**Dataset content:**
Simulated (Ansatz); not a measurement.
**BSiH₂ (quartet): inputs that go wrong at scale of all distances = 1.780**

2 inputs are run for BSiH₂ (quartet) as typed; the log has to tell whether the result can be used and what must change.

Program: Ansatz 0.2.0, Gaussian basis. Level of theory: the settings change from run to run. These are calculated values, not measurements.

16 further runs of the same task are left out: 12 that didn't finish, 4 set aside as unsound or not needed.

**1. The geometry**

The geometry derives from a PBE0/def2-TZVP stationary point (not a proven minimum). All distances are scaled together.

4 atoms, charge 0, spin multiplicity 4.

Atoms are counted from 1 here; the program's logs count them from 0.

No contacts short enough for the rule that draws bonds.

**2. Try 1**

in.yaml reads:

**Task item:** From the records above, copy only the lines starting with the line that holds "16 further runs" and going on through the line that holds "4 atoms, charge 0, spin multiplicity 4.", exactly as written.

**Written answer:**
16 further runs of the same task are left out: 12 that didn't finish, 4 set aside as unsound or not needed.

**1. The geometry**

The geometry derives from a PBE0/def2-TZVP stationary point (not a proven minimum). All distances are scaled together.

4 atoms, charge 0, spin multiplicity 4.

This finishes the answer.